#### WORK TASK
Each entry must be restated word for word.

══ RECORDS SUPPLIED ══

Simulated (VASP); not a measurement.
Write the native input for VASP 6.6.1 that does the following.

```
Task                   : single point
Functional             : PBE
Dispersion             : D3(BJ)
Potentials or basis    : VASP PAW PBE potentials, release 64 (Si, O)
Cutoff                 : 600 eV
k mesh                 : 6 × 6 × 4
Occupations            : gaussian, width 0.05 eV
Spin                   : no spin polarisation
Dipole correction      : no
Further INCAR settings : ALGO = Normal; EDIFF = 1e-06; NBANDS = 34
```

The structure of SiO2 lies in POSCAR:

═══

#### ANSWER SPACE
Simulated (VASP); not a measurement.
Write the native input for VASP 6.6.1 that does the following.

```
Task                   : single point
Functional             : PBE
Dispersion             : D3(BJ)
Potentials or basis    : VASP PAW PBE potentials, release 64 (Si, O)
Cutoff                 : 600 eV
k mesh                 : 6 × 6 × 4
Occupations            : gaussian, width 0.05 eV
Spin                   : no spin polarisation
Dipole correction      : no
Further INCAR settings : ALGO = Normal; EDIFF = 1e-06; NBANDS = 34
```

The structure of SiO2 lies in POSCAR:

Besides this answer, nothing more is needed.